* [EXTRACTED INFORMATION]:
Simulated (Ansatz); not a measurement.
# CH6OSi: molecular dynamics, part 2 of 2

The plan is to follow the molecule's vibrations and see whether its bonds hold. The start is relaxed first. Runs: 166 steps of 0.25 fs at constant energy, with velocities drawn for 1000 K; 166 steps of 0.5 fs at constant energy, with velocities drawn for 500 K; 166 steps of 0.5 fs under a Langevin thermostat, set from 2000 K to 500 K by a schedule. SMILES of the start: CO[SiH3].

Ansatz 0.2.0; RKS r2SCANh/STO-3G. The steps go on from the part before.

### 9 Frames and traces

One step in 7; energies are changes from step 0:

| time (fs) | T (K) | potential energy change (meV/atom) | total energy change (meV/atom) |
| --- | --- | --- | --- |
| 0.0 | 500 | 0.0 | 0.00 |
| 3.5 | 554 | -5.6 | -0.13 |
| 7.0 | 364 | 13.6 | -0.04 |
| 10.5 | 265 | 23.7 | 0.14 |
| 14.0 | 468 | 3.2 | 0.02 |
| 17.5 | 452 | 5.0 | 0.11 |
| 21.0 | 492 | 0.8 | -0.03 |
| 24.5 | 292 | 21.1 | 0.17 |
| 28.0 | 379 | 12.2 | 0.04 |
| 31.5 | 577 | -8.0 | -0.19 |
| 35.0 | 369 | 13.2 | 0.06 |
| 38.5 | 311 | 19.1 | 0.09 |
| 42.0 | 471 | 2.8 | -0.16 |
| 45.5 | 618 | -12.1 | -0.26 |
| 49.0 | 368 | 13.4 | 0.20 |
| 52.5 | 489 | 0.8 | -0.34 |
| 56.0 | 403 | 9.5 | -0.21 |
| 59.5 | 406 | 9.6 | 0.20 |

* [ACTION ITEM]: Word for word, every record must be given again.

* [TASK ANSWER]:
Simulated (Ansatz); not a measurement.
# CH6OSi: molecular dynamics, part 2 of 2

The plan is to follow the molecule's vibrations and see whether its bonds hold. The start is relaxed first. Runs: 166 steps of 0.25 fs at constant energy, with velocities drawn for 1000 K; 166 steps of 0.5 fs at constant energy, with velocities drawn for 500 K; 166 steps of 0.5 fs under a Langevin thermostat, set from 2000 K to 500 K by a schedule. SMILES of the start: CO[SiH3].

Ansatz 0.2.0; RKS r2SCANh/STO-3G. The steps go on from the part before.

### 9 Frames and traces

One step in 7; energies are changes from step 0:

| time (fs) | T (K) | potential energy change (meV/atom) | total energy change (meV/atom) |
| --- | --- | --- | --- |
| 0.0 | 500 | 0.0 | 0.00 |
| 3.5 | 554 | -5.6 | -0.13 |
| 7.0 | 364 | 13.6 | -0.04 |
| 10.5 | 265 | 23.7 | 0.14 |
| 14.0 | 468 | 3.2 | 0.02 |
| 17.5 | 452 | 5.0 | 0.11 |
| 21.0 | 492 | 0.8 | -0.03 |
| 24.5 | 292 | 21.1 | 0.17 |
| 28.0 | 379 | 12.2 | 0.04 |
| 31.5 | 577 | -8.0 | -0.19 |
| 35.0 | 369 | 13.2 | 0.06 |
| 38.5 | 311 | 19.1 | 0.09 |
| 42.0 | 471 | 2.8 | -0.16 |
| 45.5 | 618 | -12.1 | -0.26 |
| 49.0 | 368 | 13.4 | 0.20 |
| 52.5 | 489 | 0.8 | -0.34 |
| 56.0 | 403 | 9.5 | -0.21 |
| 59.5 | 406 | 9.6 | 0.20 |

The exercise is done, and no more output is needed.